# Source material:
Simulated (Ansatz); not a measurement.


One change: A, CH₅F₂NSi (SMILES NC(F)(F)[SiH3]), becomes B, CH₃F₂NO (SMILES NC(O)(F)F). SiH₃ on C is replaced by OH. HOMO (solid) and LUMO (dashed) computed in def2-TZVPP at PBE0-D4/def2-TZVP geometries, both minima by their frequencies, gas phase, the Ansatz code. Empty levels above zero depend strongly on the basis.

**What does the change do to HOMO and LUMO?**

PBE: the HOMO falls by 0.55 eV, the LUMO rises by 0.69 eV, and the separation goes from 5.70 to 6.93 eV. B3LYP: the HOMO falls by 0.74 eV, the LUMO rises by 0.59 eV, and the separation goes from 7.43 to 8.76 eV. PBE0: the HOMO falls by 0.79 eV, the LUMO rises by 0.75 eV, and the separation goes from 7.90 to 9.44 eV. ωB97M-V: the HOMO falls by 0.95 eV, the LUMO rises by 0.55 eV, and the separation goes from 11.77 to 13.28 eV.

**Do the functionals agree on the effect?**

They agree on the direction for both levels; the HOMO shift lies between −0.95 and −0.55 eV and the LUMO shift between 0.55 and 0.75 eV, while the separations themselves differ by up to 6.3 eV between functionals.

# Action item:
Every line above should be output exactly as it stands.

# Solution:
Simulated (Ansatz); not a measurement.


One change: A, CH₅F₂NSi (SMILES NC(F)(F)[SiH3]), becomes B, CH₃F₂NO (SMILES NC(O)(F)F). SiH₃ on C is replaced by OH. HOMO (solid) and LUMO (dashed) computed in def2-TZVPP at PBE0-D4/def2-TZVP geometries, both minima by their frequencies, gas phase, the Ansatz code. Empty levels above zero depend strongly on the basis.

**What does the change do to HOMO and LUMO?**

PBE: the HOMO falls by 0.55 eV, the LUMO rises by 0.69 eV, and the separation goes from 5.70 to 6.93 eV. B3LYP: the HOMO falls by 0.74 eV, the LUMO rises by 0.59 eV, and the separation goes from 7.43 to 8.76 eV. PBE0: the HOMO falls by 0.79 eV, the LUMO rises by 0.75 eV, and the separation goes from 7.90 to 9.44 eV. ωB97M-V: the HOMO falls by 0.95 eV, the LUMO rises by 0.55 eV, and the separation goes from 11.77 to 13.28 eV.

**Do the functionals agree on the effect?**

They agree on the direction for both levels; the HOMO shift lies between −0.95 and −0.55 eV and the LUMO shift between 0.55 and 0.75 eV, while the separations themselves differ by up to 6.3 eV between functionals.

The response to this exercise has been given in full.